◆ ◆ ◆
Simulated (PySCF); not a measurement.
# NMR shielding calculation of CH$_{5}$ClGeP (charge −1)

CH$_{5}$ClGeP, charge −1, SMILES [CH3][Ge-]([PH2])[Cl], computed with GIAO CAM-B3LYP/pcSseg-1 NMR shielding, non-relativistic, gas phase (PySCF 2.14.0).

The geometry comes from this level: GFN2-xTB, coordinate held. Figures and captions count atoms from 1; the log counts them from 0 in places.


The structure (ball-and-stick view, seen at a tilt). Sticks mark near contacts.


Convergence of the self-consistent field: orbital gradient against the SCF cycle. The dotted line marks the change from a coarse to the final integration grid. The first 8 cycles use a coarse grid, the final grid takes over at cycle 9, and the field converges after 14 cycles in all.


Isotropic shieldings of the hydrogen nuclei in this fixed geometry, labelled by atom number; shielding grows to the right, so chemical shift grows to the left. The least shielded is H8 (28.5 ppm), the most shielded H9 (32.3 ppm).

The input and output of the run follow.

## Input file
◆ ◆ ◆

**WORK ITEM:** What you give back must be the stretch above, starting at the line with "The structure (ball-and-stick" and ending at the line with "The input and output of the run follow.", copied exactly.

**WRITTEN RESPONSE:**
The structure (ball-and-stick view, seen at a tilt). Sticks mark near contacts.


Convergence of the self-consistent field: orbital gradient against the SCF cycle. The dotted line marks the change from a coarse to the final integration grid. The first 8 cycles use a coarse grid, the final grid takes over at cycle 9, and the field converges after 14 cycles in all.


Isotropic shieldings of the hydrogen nuclei in this fixed geometry, labelled by atom number; shielding grows to the right, so chemical shift grows to the left. The least shielded is H8 (28.5 ppm), the most shielded H9 (32.3 ppm).

The input and output of the run follow.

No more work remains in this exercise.